[RAW DATA]
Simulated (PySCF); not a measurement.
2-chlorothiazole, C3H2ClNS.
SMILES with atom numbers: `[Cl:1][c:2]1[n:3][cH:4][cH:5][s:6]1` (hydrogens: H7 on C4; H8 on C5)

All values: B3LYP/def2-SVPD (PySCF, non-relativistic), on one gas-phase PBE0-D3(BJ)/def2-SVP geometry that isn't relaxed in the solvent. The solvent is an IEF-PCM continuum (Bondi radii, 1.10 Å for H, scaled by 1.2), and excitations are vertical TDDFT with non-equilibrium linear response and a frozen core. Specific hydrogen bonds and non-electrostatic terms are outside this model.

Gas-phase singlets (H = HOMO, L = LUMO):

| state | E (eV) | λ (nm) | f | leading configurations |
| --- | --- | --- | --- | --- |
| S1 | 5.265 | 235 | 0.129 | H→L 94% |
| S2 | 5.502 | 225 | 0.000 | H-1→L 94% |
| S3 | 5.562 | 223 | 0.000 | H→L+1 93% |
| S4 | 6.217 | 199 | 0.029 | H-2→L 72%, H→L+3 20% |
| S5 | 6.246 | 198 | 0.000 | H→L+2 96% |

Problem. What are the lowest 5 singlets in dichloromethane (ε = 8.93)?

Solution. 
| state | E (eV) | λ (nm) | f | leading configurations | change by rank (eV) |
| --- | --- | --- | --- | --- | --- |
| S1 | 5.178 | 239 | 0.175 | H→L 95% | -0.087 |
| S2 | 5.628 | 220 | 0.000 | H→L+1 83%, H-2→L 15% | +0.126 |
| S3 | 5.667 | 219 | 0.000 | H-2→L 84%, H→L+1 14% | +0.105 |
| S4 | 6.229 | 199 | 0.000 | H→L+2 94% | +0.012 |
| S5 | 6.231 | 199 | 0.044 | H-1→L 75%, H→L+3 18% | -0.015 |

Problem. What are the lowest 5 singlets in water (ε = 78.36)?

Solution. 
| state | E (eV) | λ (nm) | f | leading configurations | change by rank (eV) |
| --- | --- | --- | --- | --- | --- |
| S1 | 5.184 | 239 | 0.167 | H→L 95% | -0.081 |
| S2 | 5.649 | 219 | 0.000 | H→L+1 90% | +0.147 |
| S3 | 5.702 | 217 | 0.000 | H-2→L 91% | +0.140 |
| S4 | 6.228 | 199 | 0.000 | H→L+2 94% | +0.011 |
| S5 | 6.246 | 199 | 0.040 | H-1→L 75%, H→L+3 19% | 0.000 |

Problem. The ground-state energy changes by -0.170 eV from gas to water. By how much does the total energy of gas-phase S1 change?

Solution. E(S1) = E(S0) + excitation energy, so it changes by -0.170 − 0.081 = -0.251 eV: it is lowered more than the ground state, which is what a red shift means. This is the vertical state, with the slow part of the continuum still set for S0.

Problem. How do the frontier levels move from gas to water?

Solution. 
[/RAW DATA]

Here the job is to output the lines from the start of the material through the line with "SMILES with atom", inclusive, exactly and with nothing else.

Simulated (PySCF); not a measurement.
2-chlorothiazole, C3H2ClNS.
SMILES with atom numbers: `[Cl:1][c:2]1[n:3][cH:4][cH:5][s:6]1` (hydrogens: H7 on C4; H8 on C5)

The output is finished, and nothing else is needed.